● Activity:
Please retype every entry below, keeping it exactly the same.

- Opening Delimiter -

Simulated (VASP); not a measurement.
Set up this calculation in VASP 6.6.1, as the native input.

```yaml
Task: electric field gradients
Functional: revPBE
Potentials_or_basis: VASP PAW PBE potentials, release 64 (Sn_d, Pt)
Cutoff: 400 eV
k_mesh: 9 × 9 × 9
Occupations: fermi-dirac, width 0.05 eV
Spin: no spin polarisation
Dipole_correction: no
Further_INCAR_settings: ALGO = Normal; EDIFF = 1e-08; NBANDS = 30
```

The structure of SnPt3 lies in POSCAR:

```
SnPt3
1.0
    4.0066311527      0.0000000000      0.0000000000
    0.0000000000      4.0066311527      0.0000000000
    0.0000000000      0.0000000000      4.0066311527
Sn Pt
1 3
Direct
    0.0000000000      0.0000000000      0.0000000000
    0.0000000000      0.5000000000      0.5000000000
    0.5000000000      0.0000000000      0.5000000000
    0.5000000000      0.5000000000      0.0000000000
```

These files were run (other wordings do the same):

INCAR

- Closing Delimiter -

● Response:
Simulated (VASP); not a measurement.
Set up this calculation in VASP 6.6.1, as the native input.

```yaml
Task: electric field gradients
Functional: revPBE
Potentials_or_basis: VASP PAW PBE potentials, release 64 (Sn_d, Pt)
Cutoff: 400 eV
k_mesh: 9 × 9 × 9
Occupations: fermi-dirac, width 0.05 eV
Spin: no spin polarisation
Dipole_correction: no
Further_INCAR_settings: ALGO = Normal; EDIFF = 1e-08; NBANDS = 30
```

The structure of SnPt3 lies in POSCAR:

```
SnPt3
1.0
    4.0066311527      0.0000000000      0.0000000000
    0.0000000000      4.0066311527      0.0000000000
    0.0000000000      0.0000000000      4.0066311527
Sn Pt
1 3
Direct
    0.0000000000      0.0000000000      0.0000000000
    0.0000000000      0.5000000000      0.5000000000
    0.5000000000      0.0000000000      0.5000000000
    0.5000000000      0.5000000000      0.0000000000
```

These files were run (other wordings do the same):

INCAR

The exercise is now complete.